__DATA PROVIDED__
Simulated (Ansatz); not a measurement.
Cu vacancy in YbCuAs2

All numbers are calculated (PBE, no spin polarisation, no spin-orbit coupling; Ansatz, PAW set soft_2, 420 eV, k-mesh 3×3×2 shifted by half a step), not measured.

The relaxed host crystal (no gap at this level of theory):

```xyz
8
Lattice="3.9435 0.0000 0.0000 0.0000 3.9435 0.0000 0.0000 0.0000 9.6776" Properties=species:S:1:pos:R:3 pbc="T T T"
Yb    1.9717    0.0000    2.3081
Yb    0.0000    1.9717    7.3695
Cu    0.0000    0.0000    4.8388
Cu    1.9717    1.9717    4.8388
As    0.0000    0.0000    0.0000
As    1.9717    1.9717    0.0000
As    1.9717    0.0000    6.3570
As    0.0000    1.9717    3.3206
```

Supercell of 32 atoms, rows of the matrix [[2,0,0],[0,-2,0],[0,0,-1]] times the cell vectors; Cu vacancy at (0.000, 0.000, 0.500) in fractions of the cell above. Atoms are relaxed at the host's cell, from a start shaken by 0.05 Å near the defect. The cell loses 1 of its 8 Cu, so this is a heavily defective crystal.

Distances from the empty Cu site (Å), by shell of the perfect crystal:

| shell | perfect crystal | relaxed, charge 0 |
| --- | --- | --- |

__ACTION ITEM__
This task calls for every entry above to be transcribed exactly.

__EXPECTED ANSWER__
Simulated (Ansatz); not a measurement.
Cu vacancy in YbCuAs2

All numbers are calculated (PBE, no spin polarisation, no spin-orbit coupling; Ansatz, PAW set soft_2, 420 eV, k-mesh 3×3×2 shifted by half a step), not measured.

The relaxed host crystal (no gap at this level of theory):

```xyz
8
Lattice="3.9435 0.0000 0.0000 0.0000 3.9435 0.0000 0.0000 0.0000 9.6776" Properties=species:S:1:pos:R:3 pbc="T T T"
Yb    1.9717    0.0000    2.3081
Yb    0.0000    1.9717    7.3695
Cu    0.0000    0.0000    4.8388
Cu    1.9717    1.9717    4.8388
As    0.0000    0.0000    0.0000
As    1.9717    1.9717    0.0000
As    1.9717    0.0000    6.3570
As    0.0000    1.9717    3.3206
```

Supercell of 32 atoms, rows of the matrix [[2,0,0],[0,-2,0],[0,0,-1]] times the cell vectors; Cu vacancy at (0.000, 0.000, 0.500) in fractions of the cell above. Atoms are relaxed at the host's cell, from a start shaken by 0.05 Å near the defect. The cell loses 1 of its 8 Cu, so this is a heavily defective crystal.

Distances from the empty Cu site (Å), by shell of the perfect crystal:

| shell | perfect crystal | relaxed, charge 0 |
| --- | --- | --- |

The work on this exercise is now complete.